Activity:
Through the line that contains "Strains are applied", return the data below exactly, starting at its first line; leave the rest out.

Records provided:
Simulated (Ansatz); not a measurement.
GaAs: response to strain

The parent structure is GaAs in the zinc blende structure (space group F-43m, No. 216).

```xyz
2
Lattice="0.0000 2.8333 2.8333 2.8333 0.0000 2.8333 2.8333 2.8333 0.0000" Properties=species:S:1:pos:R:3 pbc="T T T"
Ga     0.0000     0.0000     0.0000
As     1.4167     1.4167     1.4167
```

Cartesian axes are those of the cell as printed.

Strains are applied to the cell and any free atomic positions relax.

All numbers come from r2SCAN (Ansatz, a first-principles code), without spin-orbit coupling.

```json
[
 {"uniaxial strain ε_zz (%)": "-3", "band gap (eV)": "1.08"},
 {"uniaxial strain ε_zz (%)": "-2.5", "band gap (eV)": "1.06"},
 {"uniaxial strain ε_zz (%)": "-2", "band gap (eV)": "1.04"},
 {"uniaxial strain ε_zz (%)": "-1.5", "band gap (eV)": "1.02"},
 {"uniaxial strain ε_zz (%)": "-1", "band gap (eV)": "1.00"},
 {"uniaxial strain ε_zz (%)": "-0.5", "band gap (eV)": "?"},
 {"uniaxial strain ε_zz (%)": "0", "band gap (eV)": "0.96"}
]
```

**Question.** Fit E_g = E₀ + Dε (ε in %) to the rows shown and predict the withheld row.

Solution:
Simulated (Ansatz); not a measurement.
GaAs: response to strain

The parent structure is GaAs in the zinc blende structure (space group F-43m, No. 216).

```xyz
2
Lattice="0.0000 2.8333 2.8333 2.8333 0.0000 2.8333 2.8333 2.8333 0.0000" Properties=species:S:1:pos:R:3 pbc="T T T"
Ga     0.0000     0.0000     0.0000
As     1.4167     1.4167     1.4167
```

Cartesian axes are those of the cell as printed.

Strains are applied to the cell and any free atomic positions relax.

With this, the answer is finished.